▶ _ACTION ITEM_: From the first line to the last, reproduce the records exactly.

::: LISTED RECORDS
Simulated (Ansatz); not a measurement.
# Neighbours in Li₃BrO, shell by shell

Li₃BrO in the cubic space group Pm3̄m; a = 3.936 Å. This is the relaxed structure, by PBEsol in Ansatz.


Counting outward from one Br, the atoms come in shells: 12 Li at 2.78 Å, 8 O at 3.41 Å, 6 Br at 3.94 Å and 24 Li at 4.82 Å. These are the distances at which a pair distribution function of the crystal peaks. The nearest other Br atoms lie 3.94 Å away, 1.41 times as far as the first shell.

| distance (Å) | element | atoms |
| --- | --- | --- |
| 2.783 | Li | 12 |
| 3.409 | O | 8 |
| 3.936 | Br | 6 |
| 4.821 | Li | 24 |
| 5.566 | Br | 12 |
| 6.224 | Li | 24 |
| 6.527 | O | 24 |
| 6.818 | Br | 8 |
::::::

▶ _TASK ANSWER_:
Simulated (Ansatz); not a measurement.
# Neighbours in Li₃BrO, shell by shell

Li₃BrO in the cubic space group Pm3̄m; a = 3.936 Å. This is the relaxed structure, by PBEsol in Ansatz.


Counting outward from one Br, the atoms come in shells: 12 Li at 2.78 Å, 8 O at 3.41 Å, 6 Br at 3.94 Å and 24 Li at 4.82 Å. These are the distances at which a pair distribution function of the crystal peaks. The nearest other Br atoms lie 3.94 Å away, 1.41 times as far as the first shell.

| distance (Å) | element | atoms |
| --- | --- | --- |
| 2.783 | Li | 12 |
| 3.409 | O | 8 |
| 3.936 | Br | 6 |
| 4.821 | Li | 24 |
| 5.566 | Br | 12 |
| 6.224 | Li | 24 |
| 6.527 | O | 24 |
| 6.818 | Br | 8 |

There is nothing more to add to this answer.